Work item:
Type out all the records once more, exactly.

*** Opening of Source information ***

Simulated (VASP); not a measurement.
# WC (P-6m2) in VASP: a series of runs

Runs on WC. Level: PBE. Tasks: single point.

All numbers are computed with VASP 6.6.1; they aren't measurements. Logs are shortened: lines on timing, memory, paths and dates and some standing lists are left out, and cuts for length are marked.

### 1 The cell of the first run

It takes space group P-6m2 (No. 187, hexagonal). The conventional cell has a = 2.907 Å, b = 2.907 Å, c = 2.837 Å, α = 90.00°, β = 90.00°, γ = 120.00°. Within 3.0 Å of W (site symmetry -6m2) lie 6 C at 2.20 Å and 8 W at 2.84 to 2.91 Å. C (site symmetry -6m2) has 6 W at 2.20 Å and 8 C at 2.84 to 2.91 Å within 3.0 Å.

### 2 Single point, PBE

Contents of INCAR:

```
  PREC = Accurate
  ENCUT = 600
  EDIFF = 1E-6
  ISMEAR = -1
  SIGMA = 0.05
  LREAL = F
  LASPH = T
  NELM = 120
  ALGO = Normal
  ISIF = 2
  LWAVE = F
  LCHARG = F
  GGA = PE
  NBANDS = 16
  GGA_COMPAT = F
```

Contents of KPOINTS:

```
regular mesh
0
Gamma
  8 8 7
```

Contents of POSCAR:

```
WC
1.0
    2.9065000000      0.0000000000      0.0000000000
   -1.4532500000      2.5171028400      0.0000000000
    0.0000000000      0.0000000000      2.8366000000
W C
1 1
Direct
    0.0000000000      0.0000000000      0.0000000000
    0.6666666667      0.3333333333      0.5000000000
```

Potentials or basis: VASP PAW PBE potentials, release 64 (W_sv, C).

*** Close of Source information ***

Answer box:
Simulated (VASP); not a measurement.
# WC (P-6m2) in VASP: a series of runs

Runs on WC. Level: PBE. Tasks: single point.

All numbers are computed with VASP 6.6.1; they aren't measurements. Logs are shortened: lines on timing, memory, paths and dates and some standing lists are left out, and cuts for length are marked.

### 1 The cell of the first run

It takes space group P-6m2 (No. 187, hexagonal). The conventional cell has a = 2.907 Å, b = 2.907 Å, c = 2.837 Å, α = 90.00°, β = 90.00°, γ = 120.00°. Within 3.0 Å of W (site symmetry -6m2) lie 6 C at 2.20 Å and 8 W at 2.84 to 2.91 Å. C (site symmetry -6m2) has 6 W at 2.20 Å and 8 C at 2.84 to 2.91 Å within 3.0 Å.

### 2 Single point, PBE

Contents of INCAR:

```
  PREC = Accurate
  ENCUT = 600
  EDIFF = 1E-6
  ISMEAR = -1
  SIGMA = 0.05
  LREAL = F
  LASPH = T
  NELM = 120
  ALGO = Normal
  ISIF = 2
  LWAVE = F
  LCHARG = F
  GGA = PE
  NBANDS = 16
  GGA_COMPAT = F
```

Contents of KPOINTS:

```
regular mesh
0
Gamma
  8 8 7
```

Contents of POSCAR:

```
WC
1.0
    2.9065000000      0.0000000000      0.0000000000
   -1.4532500000      2.5171028400      0.0000000000
    0.0000000000      0.0000000000      2.8366000000
W C
1 1
Direct
    0.0000000000      0.0000000000      0.0000000000
    0.6666666667      0.3333333333      0.5000000000
```

Potentials or basis: VASP PAW PBE potentials, release 64 (W_sv, C).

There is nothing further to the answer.